→ **DATASET EXTRACT**:
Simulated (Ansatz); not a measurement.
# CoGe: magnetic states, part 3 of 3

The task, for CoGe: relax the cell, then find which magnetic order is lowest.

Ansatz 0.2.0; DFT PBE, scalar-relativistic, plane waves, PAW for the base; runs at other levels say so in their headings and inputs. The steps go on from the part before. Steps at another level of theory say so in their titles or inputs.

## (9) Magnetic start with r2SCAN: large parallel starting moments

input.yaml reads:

→ **WORK ITEM**:
Print all of the material above exactly as given.

→ **SOLUTION**:
Simulated (Ansatz); not a measurement.
# CoGe: magnetic states, part 3 of 3

The task, for CoGe: relax the cell, then find which magnetic order is lowest.

Ansatz 0.2.0; DFT PBE, scalar-relativistic, plane waves, PAW for the base; runs at other levels say so in their headings and inputs. The steps go on from the part before. Steps at another level of theory say so in their titles or inputs.

## (9) Magnetic start with r2SCAN: large parallel starting moments

input.yaml reads:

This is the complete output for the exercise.